Output every record below exactly.

—————

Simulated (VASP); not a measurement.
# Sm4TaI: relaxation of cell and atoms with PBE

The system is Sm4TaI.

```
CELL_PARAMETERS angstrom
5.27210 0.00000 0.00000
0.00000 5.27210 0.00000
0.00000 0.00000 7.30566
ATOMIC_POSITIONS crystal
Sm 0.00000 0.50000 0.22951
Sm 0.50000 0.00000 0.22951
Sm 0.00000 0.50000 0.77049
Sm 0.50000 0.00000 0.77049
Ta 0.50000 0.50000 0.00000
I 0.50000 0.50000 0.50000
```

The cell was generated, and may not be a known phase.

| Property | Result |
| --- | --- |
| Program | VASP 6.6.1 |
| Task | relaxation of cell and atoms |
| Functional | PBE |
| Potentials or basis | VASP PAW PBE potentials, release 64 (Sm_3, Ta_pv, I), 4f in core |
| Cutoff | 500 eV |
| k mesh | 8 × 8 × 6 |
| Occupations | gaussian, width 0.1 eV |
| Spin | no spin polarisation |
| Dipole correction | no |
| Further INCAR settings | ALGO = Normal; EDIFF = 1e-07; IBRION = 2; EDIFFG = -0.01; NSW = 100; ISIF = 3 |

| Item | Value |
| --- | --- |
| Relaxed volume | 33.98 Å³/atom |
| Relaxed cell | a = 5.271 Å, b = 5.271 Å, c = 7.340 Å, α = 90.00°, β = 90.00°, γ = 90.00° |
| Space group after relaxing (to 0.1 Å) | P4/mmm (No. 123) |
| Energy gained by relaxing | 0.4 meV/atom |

—————

--- ANSWER BOX ---
Simulated (VASP); not a measurement.
# Sm4TaI: relaxation of cell and atoms with PBE

The system is Sm4TaI.

```
CELL_PARAMETERS angstrom
5.27210 0.00000 0.00000
0.00000 5.27210 0.00000
0.00000 0.00000 7.30566
ATOMIC_POSITIONS crystal
Sm 0.00000 0.50000 0.22951
Sm 0.50000 0.00000 0.22951
Sm 0.00000 0.50000 0.77049
Sm 0.50000 0.00000 0.77049
Ta 0.50000 0.50000 0.00000
I 0.50000 0.50000 0.50000
```

The cell was generated, and may not be a known phase.

| Property | Result |
| --- | --- |
| Program | VASP 6.6.1 |
| Task | relaxation of cell and atoms |
| Functional | PBE |
| Potentials or basis | VASP PAW PBE potentials, release 64 (Sm_3, Ta_pv, I), 4f in core |
| Cutoff | 500 eV |
| k mesh | 8 × 8 × 6 |
| Occupations | gaussian, width 0.1 eV |
| Spin | no spin polarisation |
| Dipole correction | no |
| Further INCAR settings | ALGO = Normal; EDIFF = 1e-07; IBRION = 2; EDIFFG = -0.01; NSW = 100; ISIF = 3 |

| Item | Value |
| --- | --- |
| Relaxed volume | 33.98 Å³/atom |
| Relaxed cell | a = 5.271 Å, b = 5.271 Å, c = 7.340 Å, α = 90.00°, β = 90.00°, γ = 90.00° |
| Space group after relaxing (to 0.1 Å) | P4/mmm (No. 123) |
| Energy gained by relaxing | 0.4 meV/atom |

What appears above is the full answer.